*** EXCERPTED DATA ***
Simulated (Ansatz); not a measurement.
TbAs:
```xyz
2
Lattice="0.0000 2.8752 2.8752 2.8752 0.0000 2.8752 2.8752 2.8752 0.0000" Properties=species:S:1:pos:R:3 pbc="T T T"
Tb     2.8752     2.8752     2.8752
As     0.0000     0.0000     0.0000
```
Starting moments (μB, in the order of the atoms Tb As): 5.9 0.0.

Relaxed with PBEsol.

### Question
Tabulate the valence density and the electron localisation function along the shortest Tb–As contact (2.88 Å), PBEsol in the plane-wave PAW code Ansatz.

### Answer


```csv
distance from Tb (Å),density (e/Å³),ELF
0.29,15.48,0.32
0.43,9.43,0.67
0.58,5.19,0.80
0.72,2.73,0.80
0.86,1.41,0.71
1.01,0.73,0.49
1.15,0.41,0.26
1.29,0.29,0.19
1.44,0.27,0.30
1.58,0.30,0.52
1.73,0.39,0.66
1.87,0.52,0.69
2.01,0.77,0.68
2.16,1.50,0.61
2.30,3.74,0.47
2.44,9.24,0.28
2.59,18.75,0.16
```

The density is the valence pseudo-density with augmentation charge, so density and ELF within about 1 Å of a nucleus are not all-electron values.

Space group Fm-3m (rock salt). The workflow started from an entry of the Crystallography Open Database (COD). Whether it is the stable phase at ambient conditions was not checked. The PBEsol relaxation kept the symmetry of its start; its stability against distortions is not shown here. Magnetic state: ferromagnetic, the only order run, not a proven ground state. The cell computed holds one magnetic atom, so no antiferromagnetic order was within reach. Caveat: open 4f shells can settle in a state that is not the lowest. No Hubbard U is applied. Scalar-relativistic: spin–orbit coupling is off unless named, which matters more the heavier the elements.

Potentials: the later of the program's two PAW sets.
*** End of EXCERPTED DATA ***

REQUIREMENT -> Starting at the top of the data above, repeat every line exactly until the line containing "Space group Fm-3m" has been given, then stop.

WRITTEN RESPONSE ->
Simulated (Ansatz); not a measurement.
TbAs:
```xyz
2
Lattice="0.0000 2.8752 2.8752 2.8752 0.0000 2.8752 2.8752 2.8752 0.0000" Properties=species:S:1:pos:R:3 pbc="T T T"
Tb     2.8752     2.8752     2.8752
As     0.0000     0.0000     0.0000
```
Starting moments (μB, in the order of the atoms Tb As): 5.9 0.0.

Relaxed with PBEsol.

### Question
Tabulate the valence density and the electron localisation function along the shortest Tb–As contact (2.88 Å), PBEsol in the plane-wave PAW code Ansatz.

### Answer


```csv
distance from Tb (Å),density (e/Å³),ELF
0.29,15.48,0.32
0.43,9.43,0.67
0.58,5.19,0.80
0.72,2.73,0.80
0.86,1.41,0.71
1.01,0.73,0.49
1.15,0.41,0.26
1.29,0.29,0.19
1.44,0.27,0.30
1.58,0.30,0.52
1.73,0.39,0.66
1.87,0.52,0.69
2.01,0.77,0.68
2.16,1.50,0.61
2.30,3.74,0.47
2.44,9.24,0.28
2.59,18.75,0.16
```

The density is the valence pseudo-density with augmentation charge, so density and ELF within about 1 Å of a nucleus are not all-electron values.

Space group Fm-3m (rock salt). The workflow started from an entry of the Crystallography Open Database (COD). Whether it is the stable phase at ambient conditions was not checked. The PBEsol relaxation kept the symmetry of its start; its stability against distortions is not shown here. Magnetic state: ferromagnetic, the only order run, not a proven ground state. The cell computed holds one magnetic atom, so no antiferromagnetic order was within reach. Caveat: open 4f shells can settle in a state that is not the lowest. No Hubbard U is applied. Scalar-relativistic: spin–orbit coupling is off unless named, which matters more the heavier the elements.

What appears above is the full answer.